□ □ □

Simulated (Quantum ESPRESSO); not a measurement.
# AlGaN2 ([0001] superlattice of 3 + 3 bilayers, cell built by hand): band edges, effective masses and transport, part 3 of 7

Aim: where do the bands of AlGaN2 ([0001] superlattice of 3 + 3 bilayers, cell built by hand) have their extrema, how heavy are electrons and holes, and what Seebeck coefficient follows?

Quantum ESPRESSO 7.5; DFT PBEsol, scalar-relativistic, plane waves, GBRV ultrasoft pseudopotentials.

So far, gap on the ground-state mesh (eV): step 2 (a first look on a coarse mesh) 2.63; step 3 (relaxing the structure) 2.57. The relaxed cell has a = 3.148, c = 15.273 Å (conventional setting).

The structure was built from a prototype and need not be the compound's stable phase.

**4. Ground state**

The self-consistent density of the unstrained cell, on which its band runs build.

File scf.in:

□ □ □

### Action item
The data above needs retyping. Reproduce each line exactly.

### Task response
Simulated (Quantum ESPRESSO); not a measurement.
# AlGaN2 ([0001] superlattice of 3 + 3 bilayers, cell built by hand): band edges, effective masses and transport, part 3 of 7

Aim: where do the bands of AlGaN2 ([0001] superlattice of 3 + 3 bilayers, cell built by hand) have their extrema, how heavy are electrons and holes, and what Seebeck coefficient follows?

Quantum ESPRESSO 7.5; DFT PBEsol, scalar-relativistic, plane waves, GBRV ultrasoft pseudopotentials.

So far, gap on the ground-state mesh (eV): step 2 (a first look on a coarse mesh) 2.63; step 3 (relaxing the structure) 2.57. The relaxed cell has a = 3.148, c = 15.273 Å (conventional setting).

The structure was built from a prototype and need not be the compound's stable phase.

**4. Ground state**

The self-consistent density of the unstrained cell, on which its band runs build.

File scf.in:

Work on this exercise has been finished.